> Work order: With the first line as the start and the line containing "band run: BClFH3**" as the end, write out every line of the records exactly.

> Information:
╔══

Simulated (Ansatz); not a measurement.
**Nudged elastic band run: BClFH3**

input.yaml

╚══

> Result:
Simulated (Ansatz); not a measurement.
**Nudged elastic band run: BClFH3**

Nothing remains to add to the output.